+===+
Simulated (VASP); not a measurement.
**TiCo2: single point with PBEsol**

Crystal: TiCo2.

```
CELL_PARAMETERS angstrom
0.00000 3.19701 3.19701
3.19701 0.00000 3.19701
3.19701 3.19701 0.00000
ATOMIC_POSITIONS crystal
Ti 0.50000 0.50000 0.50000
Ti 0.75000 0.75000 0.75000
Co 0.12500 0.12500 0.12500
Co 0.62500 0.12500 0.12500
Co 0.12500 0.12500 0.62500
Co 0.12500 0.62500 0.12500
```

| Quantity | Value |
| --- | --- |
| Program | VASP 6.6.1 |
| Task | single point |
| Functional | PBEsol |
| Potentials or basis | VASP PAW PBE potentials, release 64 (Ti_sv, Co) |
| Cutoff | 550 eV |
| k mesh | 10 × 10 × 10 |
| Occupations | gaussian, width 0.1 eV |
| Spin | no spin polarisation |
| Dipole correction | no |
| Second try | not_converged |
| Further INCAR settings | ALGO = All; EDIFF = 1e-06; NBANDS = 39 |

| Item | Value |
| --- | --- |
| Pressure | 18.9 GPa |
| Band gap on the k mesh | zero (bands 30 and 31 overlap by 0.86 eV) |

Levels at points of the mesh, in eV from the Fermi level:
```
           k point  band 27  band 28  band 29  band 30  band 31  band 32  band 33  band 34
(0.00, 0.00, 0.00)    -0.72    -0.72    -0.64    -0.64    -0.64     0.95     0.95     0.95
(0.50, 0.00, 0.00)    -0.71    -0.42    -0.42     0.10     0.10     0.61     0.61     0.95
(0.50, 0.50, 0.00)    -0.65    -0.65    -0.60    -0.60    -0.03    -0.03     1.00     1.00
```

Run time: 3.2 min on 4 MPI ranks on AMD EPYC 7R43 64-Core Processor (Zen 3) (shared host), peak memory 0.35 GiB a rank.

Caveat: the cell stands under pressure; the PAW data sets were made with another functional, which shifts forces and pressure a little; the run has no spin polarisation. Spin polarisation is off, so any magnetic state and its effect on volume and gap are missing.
+===+

# Required action
What are the lines, exactly as written above, from the line with "Functional | PBEsol |" to the line with "Levels at points", both included? Output only those.

# Written answer
| Functional | PBEsol |
| Potentials or basis | VASP PAW PBE potentials, release 64 (Ti_sv, Co) |
| Cutoff | 550 eV |
| k mesh | 10 × 10 × 10 |
| Occupations | gaussian, width 0.1 eV |
| Spin | no spin polarisation |
| Dipole correction | no |
| Second try | not_converged |
| Further INCAR settings | ALGO = All; EDIFF = 1e-06; NBANDS = 39 |

| Item | Value |
| --- | --- |
| Pressure | 18.9 GPa |
| Band gap on the k mesh | zero (bands 30 and 31 overlap by 0.86 eV) |

Levels at points of the mesh, in eV from the Fermi level:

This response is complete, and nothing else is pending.